Within the entries below, find the portion that opens with the line containing "Take TlBr in" and closes with the line containing "Strains are applied". Retype that portion exactly and only.

-- Information provided follows --

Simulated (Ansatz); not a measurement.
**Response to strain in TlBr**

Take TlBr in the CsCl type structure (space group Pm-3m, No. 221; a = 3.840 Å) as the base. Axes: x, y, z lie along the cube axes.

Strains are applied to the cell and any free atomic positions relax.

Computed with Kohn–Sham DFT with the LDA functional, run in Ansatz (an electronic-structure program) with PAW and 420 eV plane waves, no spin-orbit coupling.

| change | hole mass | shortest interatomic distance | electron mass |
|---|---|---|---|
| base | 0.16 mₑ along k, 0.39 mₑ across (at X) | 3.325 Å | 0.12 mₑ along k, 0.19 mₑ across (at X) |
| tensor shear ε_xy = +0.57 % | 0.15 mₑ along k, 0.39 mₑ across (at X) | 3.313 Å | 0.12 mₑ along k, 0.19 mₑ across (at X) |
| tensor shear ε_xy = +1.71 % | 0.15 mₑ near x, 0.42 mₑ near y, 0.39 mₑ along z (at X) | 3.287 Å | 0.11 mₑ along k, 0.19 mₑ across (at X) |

-- Information provided concluded --

Answer box:
Take TlBr in the CsCl type structure (space group Pm-3m, No. 221; a = 3.840 Å) as the base. Axes: x, y, z lie along the cube axes.

Strains are applied to the cell and any free atomic positions relax.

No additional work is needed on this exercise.